════════════════════
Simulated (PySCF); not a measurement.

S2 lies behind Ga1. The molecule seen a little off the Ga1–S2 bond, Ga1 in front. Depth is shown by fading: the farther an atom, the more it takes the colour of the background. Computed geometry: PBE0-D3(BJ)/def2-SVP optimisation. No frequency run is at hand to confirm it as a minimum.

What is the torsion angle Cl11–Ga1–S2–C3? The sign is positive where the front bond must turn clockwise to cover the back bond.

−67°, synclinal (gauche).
════════════════════

What you return should be the lines from the start of the data through the line with "What is the", quoted exactly and nothing more.

Simulated (PySCF); not a measurement.

S2 lies behind Ga1. The molecule seen a little off the Ga1–S2 bond, Ga1 in front. Depth is shown by fading: the farther an atom, the more it takes the colour of the background. Computed geometry: PBE0-D3(BJ)/def2-SVP optimisation. No frequency run is at hand to confirm it as a minimum.

What is the torsion angle Cl11–Ga1–S2–C3? The sign is positive where the front bond must turn clockwise to cover the back bond.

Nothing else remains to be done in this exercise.